[Start of Attachment]

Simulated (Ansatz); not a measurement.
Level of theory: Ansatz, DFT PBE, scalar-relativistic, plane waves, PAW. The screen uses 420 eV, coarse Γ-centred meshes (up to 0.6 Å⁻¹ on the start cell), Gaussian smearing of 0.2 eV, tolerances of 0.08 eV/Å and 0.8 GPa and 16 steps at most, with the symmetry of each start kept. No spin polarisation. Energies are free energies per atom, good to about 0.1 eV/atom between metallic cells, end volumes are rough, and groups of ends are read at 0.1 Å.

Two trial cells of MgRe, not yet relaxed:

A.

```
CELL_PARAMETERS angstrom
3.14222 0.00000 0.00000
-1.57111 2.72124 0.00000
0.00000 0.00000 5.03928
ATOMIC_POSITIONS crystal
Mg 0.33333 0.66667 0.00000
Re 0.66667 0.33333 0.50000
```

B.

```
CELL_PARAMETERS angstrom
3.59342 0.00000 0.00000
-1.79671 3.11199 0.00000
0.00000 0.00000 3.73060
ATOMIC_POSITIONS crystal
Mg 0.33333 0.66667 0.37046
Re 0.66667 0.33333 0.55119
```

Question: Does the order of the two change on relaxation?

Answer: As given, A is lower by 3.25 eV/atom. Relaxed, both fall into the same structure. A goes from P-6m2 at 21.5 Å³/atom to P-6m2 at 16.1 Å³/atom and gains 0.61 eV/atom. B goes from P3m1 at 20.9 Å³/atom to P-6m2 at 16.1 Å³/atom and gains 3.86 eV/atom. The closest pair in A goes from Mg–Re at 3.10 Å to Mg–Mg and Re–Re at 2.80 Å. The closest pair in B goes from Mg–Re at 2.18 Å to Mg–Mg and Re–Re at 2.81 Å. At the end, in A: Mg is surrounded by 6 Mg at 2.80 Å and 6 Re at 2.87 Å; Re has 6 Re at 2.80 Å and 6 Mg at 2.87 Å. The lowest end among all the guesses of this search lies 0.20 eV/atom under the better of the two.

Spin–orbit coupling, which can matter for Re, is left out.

[End of Attachment]

* Work instruction: Repeat every line exactly, starting with the first line of the entries, and stop once the line containing "Question: Does the" has been given.

* Task answer:
Simulated (Ansatz); not a measurement.
Level of theory: Ansatz, DFT PBE, scalar-relativistic, plane waves, PAW. The screen uses 420 eV, coarse Γ-centred meshes (up to 0.6 Å⁻¹ on the start cell), Gaussian smearing of 0.2 eV, tolerances of 0.08 eV/Å and 0.8 GPa and 16 steps at most, with the symmetry of each start kept. No spin polarisation. Energies are free energies per atom, good to about 0.1 eV/atom between metallic cells, end volumes are rough, and groups of ends are read at 0.1 Å.

Two trial cells of MgRe, not yet relaxed:

A.

```
CELL_PARAMETERS angstrom
3.14222 0.00000 0.00000
-1.57111 2.72124 0.00000
0.00000 0.00000 5.03928
ATOMIC_POSITIONS crystal
Mg 0.33333 0.66667 0.00000
Re 0.66667 0.33333 0.50000
```

B.

```
CELL_PARAMETERS angstrom
3.59342 0.00000 0.00000
-1.79671 3.11199 0.00000
0.00000 0.00000 3.73060
ATOMIC_POSITIONS crystal
Mg 0.33333 0.66667 0.37046
Re 0.66667 0.33333 0.55119
```

Question: Does the order of the two change on relaxation?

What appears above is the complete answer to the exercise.